☆ ☆ ☆ ☆
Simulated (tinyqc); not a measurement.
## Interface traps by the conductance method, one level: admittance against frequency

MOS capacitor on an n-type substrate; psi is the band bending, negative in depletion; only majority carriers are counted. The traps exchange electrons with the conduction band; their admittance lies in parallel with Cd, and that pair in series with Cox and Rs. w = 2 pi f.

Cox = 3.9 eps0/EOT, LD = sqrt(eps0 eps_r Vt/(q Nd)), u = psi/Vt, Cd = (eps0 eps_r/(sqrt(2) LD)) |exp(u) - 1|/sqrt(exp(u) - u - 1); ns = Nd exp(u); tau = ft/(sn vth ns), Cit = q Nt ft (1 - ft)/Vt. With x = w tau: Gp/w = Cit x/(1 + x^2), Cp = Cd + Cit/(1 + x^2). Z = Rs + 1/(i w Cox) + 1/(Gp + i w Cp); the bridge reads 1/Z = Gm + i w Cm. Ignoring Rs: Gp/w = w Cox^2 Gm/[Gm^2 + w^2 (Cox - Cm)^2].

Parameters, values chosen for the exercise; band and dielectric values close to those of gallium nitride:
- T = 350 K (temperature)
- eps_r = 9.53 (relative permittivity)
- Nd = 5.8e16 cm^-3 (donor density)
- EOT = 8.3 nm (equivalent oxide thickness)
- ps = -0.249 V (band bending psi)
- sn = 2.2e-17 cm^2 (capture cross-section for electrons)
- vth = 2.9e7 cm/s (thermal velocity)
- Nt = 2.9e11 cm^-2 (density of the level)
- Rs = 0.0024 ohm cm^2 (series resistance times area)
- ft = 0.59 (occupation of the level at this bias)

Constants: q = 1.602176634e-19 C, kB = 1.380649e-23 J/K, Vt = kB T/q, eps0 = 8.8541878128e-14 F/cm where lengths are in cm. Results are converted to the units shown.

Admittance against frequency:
☆ ☆ ☆ ☆

Each line from the top of the records down to the one with "- ft = 0.59" must be retyped exactly; include both ends and nothing else.

● TASK RESPONSE
Simulated (tinyqc); not a measurement.
## Interface traps by the conductance method, one level: admittance against frequency

MOS capacitor on an n-type substrate; psi is the band bending, negative in depletion; only majority carriers are counted. The traps exchange electrons with the conduction band; their admittance lies in parallel with Cd, and that pair in series with Cox and Rs. w = 2 pi f.

Cox = 3.9 eps0/EOT, LD = sqrt(eps0 eps_r Vt/(q Nd)), u = psi/Vt, Cd = (eps0 eps_r/(sqrt(2) LD)) |exp(u) - 1|/sqrt(exp(u) - u - 1); ns = Nd exp(u); tau = ft/(sn vth ns), Cit = q Nt ft (1 - ft)/Vt. With x = w tau: Gp/w = Cit x/(1 + x^2), Cp = Cd + Cit/(1 + x^2). Z = Rs + 1/(i w Cox) + 1/(Gp + i w Cp); the bridge reads 1/Z = Gm + i w Cm. Ignoring Rs: Gp/w = w Cox^2 Gm/[Gm^2 + w^2 (Cox - Cm)^2].

Parameters, values chosen for the exercise; band and dielectric values close to those of gallium nitride:
- T = 350 K (temperature)
- eps_r = 9.53 (relative permittivity)
- Nd = 5.8e16 cm^-3 (donor density)
- EOT = 8.3 nm (equivalent oxide thickness)
- ps = -0.249 V (band bending psi)
- sn = 2.2e-17 cm^2 (capture cross-section for electrons)
- vth = 2.9e7 cm/s (thermal velocity)
- Nt = 2.9e11 cm^-2 (density of the level)
- Rs = 0.0024 ohm cm^2 (series resistance times area)
- ft = 0.59 (occupation of the level at this bias)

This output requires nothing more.